○ ○ ○ ○ ○ ○ ○

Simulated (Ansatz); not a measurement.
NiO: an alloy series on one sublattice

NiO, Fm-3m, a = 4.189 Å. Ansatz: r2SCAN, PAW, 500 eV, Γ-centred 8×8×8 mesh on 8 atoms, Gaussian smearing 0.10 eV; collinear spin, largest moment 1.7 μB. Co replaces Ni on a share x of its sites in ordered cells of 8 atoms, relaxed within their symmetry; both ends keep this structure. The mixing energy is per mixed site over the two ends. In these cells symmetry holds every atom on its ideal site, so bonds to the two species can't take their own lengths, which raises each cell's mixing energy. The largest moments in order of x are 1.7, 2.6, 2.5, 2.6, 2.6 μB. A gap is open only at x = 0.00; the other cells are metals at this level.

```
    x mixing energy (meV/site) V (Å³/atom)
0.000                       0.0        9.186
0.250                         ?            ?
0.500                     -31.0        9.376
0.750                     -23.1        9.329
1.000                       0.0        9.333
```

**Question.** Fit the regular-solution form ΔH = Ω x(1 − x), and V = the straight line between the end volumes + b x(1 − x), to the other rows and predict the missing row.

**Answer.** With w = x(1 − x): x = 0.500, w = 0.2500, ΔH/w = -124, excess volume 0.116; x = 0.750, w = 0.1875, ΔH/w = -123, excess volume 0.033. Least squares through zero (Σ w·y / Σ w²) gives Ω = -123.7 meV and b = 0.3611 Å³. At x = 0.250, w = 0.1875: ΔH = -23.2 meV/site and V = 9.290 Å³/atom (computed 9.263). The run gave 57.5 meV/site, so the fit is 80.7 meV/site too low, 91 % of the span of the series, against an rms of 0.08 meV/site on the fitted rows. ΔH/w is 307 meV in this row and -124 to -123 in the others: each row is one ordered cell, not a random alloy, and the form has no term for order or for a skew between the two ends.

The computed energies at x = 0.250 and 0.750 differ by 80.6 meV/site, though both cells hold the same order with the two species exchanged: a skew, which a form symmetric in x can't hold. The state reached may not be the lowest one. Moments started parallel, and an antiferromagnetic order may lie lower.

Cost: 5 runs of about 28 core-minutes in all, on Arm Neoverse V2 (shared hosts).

○ ○ ○ ○ ○ ○ ○

> _WORK ORDER_
The answer is the run of lines above from the line containing "NiO, Fm-3m, a" through the line containing "the missing row.", copied exactly and alone.

> _WRITTEN SOLUTION_
NiO, Fm-3m, a = 4.189 Å. Ansatz: r2SCAN, PAW, 500 eV, Γ-centred 8×8×8 mesh on 8 atoms, Gaussian smearing 0.10 eV; collinear spin, largest moment 1.7 μB. Co replaces Ni on a share x of its sites in ordered cells of 8 atoms, relaxed within their symmetry; both ends keep this structure. The mixing energy is per mixed site over the two ends. In these cells symmetry holds every atom on its ideal site, so bonds to the two species can't take their own lengths, which raises each cell's mixing energy. The largest moments in order of x are 1.7, 2.6, 2.5, 2.6, 2.6 μB. A gap is open only at x = 0.00; the other cells are metals at this level.

```
    x mixing energy (meV/site) V (Å³/atom)
0.000                       0.0        9.186
0.250                         ?            ?
0.500                     -31.0        9.376
0.750                     -23.1        9.329
1.000                       0.0        9.333
```

**Question.** Fit the regular-solution form ΔH = Ω x(1 − x), and V = the straight line between the end volumes + b x(1 − x), to the other rows and predict the missing row.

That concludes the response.